__ASSIGNED TASK__
Copy the records below word for word. Stop after the line that contains "## 2. The host at zero pressure".

- - -
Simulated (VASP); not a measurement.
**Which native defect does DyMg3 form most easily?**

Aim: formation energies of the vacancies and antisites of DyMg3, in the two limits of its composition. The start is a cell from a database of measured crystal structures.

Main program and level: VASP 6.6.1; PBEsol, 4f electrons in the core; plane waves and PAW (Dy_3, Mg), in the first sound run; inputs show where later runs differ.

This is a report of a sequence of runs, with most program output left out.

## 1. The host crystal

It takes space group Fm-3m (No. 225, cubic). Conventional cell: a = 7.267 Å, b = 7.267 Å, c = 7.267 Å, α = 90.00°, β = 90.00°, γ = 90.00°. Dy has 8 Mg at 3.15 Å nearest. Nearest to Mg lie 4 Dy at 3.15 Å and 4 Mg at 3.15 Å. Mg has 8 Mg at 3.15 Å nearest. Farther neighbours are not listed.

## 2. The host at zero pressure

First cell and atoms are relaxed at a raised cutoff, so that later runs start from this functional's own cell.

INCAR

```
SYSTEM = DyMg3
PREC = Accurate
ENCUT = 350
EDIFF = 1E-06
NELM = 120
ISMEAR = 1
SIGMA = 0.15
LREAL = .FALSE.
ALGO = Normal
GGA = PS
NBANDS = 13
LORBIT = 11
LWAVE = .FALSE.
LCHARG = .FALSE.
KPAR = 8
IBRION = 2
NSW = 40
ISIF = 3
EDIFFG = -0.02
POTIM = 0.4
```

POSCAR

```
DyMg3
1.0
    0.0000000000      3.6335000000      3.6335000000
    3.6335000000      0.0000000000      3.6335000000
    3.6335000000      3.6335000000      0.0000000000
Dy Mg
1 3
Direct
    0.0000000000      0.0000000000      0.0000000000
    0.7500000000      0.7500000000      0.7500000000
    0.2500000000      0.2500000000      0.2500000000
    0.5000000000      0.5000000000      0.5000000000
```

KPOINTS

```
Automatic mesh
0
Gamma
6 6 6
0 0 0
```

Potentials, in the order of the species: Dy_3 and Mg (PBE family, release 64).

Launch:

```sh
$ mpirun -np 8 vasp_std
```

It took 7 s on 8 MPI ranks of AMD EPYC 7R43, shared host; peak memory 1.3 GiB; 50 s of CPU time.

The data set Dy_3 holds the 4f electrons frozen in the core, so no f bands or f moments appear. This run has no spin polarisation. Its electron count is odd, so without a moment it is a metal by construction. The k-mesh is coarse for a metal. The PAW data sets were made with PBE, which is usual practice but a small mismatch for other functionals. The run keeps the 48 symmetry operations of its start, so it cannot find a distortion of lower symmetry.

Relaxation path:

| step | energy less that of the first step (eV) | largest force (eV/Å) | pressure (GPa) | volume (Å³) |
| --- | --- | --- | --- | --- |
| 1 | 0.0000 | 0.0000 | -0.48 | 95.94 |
- - -

__EXERCISE RESPONSE__
Simulated (VASP); not a measurement.
**Which native defect does DyMg3 form most easily?**

Aim: formation energies of the vacancies and antisites of DyMg3, in the two limits of its composition. The start is a cell from a database of measured crystal structures.

Main program and level: VASP 6.6.1; PBEsol, 4f electrons in the core; plane waves and PAW (Dy_3, Mg), in the first sound run; inputs show where later runs differ.

This is a report of a sequence of runs, with most program output left out.

## 1. The host crystal

It takes space group Fm-3m (No. 225, cubic). Conventional cell: a = 7.267 Å, b = 7.267 Å, c = 7.267 Å, α = 90.00°, β = 90.00°, γ = 90.00°. Dy has 8 Mg at 3.15 Å nearest. Nearest to Mg lie 4 Dy at 3.15 Å and 4 Mg at 3.15 Å. Mg has 8 Mg at 3.15 Å nearest. Farther neighbours are not listed.

## 2. The host at zero pressure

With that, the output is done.